───

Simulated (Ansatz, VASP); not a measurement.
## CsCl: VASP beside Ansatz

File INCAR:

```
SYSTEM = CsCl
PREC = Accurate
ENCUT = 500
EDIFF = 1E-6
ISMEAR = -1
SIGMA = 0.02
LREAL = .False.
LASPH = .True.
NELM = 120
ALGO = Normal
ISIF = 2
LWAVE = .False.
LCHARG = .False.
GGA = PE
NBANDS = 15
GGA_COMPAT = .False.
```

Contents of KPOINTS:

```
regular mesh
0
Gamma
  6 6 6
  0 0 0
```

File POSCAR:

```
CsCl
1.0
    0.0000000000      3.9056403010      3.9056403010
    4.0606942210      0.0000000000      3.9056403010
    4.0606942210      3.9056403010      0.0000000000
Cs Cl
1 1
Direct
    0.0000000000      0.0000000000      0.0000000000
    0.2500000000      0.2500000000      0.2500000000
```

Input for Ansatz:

───

- [WORK REQUEST]: Write out every line of the material exactly as it appears.

- [RESPONSE AREA]:
Simulated (Ansatz, VASP); not a measurement.
## CsCl: VASP beside Ansatz

File INCAR:

```
SYSTEM = CsCl
PREC = Accurate
ENCUT = 500
EDIFF = 1E-6
ISMEAR = -1
SIGMA = 0.02
LREAL = .False.
LASPH = .True.
NELM = 120
ALGO = Normal
ISIF = 2
LWAVE = .False.
LCHARG = .False.
GGA = PE
NBANDS = 15
GGA_COMPAT = .False.
```

Contents of KPOINTS:

```
regular mesh
0
Gamma
  6 6 6
  0 0 0
```

File POSCAR:

```
CsCl
1.0
    0.0000000000      3.9056403010      3.9056403010
    4.0606942210      0.0000000000      3.9056403010
    4.0606942210      3.9056403010      0.0000000000
Cs Cl
1 1
Direct
    0.0000000000      0.0000000000      0.0000000000
    0.2500000000      0.2500000000      0.2500000000
```

Input for Ansatz:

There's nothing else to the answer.